++++ Source material ++++
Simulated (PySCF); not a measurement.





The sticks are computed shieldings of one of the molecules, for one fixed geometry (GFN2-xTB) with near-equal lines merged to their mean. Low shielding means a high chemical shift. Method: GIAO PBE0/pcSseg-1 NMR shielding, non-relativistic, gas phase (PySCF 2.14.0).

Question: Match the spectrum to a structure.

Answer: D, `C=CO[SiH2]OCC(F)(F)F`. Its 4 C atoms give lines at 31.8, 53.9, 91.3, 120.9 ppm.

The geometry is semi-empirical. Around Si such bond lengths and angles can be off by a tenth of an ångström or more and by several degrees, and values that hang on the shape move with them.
++++

▶ Activity
Give back the entries above precisely as they appear.

▶ Answer section
Simulated (PySCF); not a measurement.





The sticks are computed shieldings of one of the molecules, for one fixed geometry (GFN2-xTB) with near-equal lines merged to their mean. Low shielding means a high chemical shift. Method: GIAO PBE0/pcSseg-1 NMR shielding, non-relativistic, gas phase (PySCF 2.14.0).

Question: Match the spectrum to a structure.

Answer: D, `C=CO[SiH2]OCC(F)(F)F`. Its 4 C atoms give lines at 31.8, 53.9, 91.3, 120.9 ppm.

The geometry is semi-empirical. Around Si such bond lengths and angles can be off by a tenth of an ångström or more and by several degrees, and values that hang on the shape move with them.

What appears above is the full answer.